▸ Records provided
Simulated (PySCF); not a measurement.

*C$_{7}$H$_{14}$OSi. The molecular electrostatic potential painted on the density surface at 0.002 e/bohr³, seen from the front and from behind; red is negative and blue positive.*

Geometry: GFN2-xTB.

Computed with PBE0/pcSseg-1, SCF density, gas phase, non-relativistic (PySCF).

▸ Assigned task
Retype every record above exactly.

▸ Problem solution
Simulated (PySCF); not a measurement.

*C$_{7}$H$_{14}$OSi. The molecular electrostatic potential painted on the density surface at 0.002 e/bohr³, seen from the front and from behind; red is negative and blue positive.*

Geometry: GFN2-xTB.

Computed with PBE0/pcSseg-1, SCF density, gas phase, non-relativistic (PySCF).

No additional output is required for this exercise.